○ ○ ○

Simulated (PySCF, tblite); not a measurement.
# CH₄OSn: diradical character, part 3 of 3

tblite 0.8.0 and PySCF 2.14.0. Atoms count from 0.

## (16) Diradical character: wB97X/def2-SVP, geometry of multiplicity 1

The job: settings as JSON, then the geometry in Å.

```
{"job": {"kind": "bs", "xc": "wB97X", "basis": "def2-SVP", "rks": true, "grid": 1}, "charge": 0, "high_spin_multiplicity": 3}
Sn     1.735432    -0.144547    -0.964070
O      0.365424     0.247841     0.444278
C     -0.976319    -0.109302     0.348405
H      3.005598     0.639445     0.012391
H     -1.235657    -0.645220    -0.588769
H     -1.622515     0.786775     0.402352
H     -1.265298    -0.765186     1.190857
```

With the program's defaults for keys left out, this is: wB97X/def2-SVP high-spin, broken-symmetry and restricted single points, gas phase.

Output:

○ ○ ○

• **Brief**
Give back, verbatim, the lines from the top of the entries above through the line containing "With the program's".

• **Worked solution**
Simulated (PySCF, tblite); not a measurement.
# CH₄OSn: diradical character, part 3 of 3

tblite 0.8.0 and PySCF 2.14.0. Atoms count from 0.

## (16) Diradical character: wB97X/def2-SVP, geometry of multiplicity 1

The job: settings as JSON, then the geometry in Å.

```
{"job": {"kind": "bs", "xc": "wB97X", "basis": "def2-SVP", "rks": true, "grid": 1}, "charge": 0, "high_spin_multiplicity": 3}
Sn     1.735432    -0.144547    -0.964070
O      0.365424     0.247841     0.444278
C     -0.976319    -0.109302     0.348405
H      3.005598     0.639445     0.012391
H     -1.235657    -0.645220    -0.588769
H     -1.622515     0.786775     0.402352
H     -1.265298    -0.765186     1.190857
```

With the program's defaults for keys left out, this is: wB97X/def2-SVP high-spin, broken-symmetry and restricted single points, gas phase.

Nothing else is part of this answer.